### EXERCISE DATA
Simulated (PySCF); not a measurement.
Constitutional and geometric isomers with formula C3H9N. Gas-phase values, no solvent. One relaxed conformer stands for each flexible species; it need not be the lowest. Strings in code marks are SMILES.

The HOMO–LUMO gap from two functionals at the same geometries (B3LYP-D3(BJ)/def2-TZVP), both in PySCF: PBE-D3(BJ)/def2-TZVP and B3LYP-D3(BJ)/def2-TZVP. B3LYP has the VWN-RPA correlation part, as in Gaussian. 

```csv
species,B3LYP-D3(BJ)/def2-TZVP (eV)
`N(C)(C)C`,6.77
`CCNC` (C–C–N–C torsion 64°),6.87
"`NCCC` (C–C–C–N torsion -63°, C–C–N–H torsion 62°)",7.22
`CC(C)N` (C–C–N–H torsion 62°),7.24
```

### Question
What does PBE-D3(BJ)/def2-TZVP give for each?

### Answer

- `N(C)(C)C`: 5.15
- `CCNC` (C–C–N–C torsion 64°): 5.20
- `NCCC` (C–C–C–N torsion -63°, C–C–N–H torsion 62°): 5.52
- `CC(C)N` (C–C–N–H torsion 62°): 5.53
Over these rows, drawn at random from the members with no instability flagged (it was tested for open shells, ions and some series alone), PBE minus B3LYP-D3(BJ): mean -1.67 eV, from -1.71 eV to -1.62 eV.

### WORK TASK
With no additions or omissions, transcribe every record.

### EXERCISE RESPONSE
Simulated (PySCF); not a measurement.
Constitutional and geometric isomers with formula C3H9N. Gas-phase values, no solvent. One relaxed conformer stands for each flexible species; it need not be the lowest. Strings in code marks are SMILES.

The HOMO–LUMO gap from two functionals at the same geometries (B3LYP-D3(BJ)/def2-TZVP), both in PySCF: PBE-D3(BJ)/def2-TZVP and B3LYP-D3(BJ)/def2-TZVP. B3LYP has the VWN-RPA correlation part, as in Gaussian. 

```csv
species,B3LYP-D3(BJ)/def2-TZVP (eV)
`N(C)(C)C`,6.77
`CCNC` (C–C–N–C torsion 64°),6.87
"`NCCC` (C–C–C–N torsion -63°, C–C–N–H torsion 62°)",7.22
`CC(C)N` (C–C–N–H torsion 62°),7.24
```

### Question
What does PBE-D3(BJ)/def2-TZVP give for each?

### Answer

- `N(C)(C)C`: 5.15
- `CCNC` (C–C–N–C torsion 64°): 5.20
- `NCCC` (C–C–C–N torsion -63°, C–C–N–H torsion 62°): 5.52
- `CC(C)N` (C–C–N–H torsion 62°): 5.53
Over these rows, drawn at random from the members with no instability flagged (it was tested for open shells, ions and some series alone), PBE minus B3LYP-D3(BJ): mean -1.67 eV, from -1.71 eV to -1.62 eV.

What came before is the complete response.